Recorded data:
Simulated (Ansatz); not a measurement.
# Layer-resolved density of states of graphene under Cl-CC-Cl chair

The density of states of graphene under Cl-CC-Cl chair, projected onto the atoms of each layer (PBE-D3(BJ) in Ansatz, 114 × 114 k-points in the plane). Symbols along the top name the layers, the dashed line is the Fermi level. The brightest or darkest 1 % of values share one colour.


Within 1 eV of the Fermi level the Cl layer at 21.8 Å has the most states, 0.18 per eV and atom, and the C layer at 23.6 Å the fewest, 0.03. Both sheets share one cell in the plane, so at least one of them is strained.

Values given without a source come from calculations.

Task item: Return, word for word, every line from the top of the entries down to the line that holds "Within 1 eV", both included.

Worked solution:
Simulated (Ansatz); not a measurement.
# Layer-resolved density of states of graphene under Cl-CC-Cl chair

The density of states of graphene under Cl-CC-Cl chair, projected onto the atoms of each layer (PBE-D3(BJ) in Ansatz, 114 × 114 k-points in the plane). Symbols along the top name the layers, the dashed line is the Fermi level. The brightest or darkest 1 % of values share one colour.


Within 1 eV of the Fermi level the Cl layer at 21.8 Å has the most states, 0.18 per eV and atom, and the C layer at 23.6 Å the fewest, 0.03. Both sheets share one cell in the plane, so at least one of them is strained.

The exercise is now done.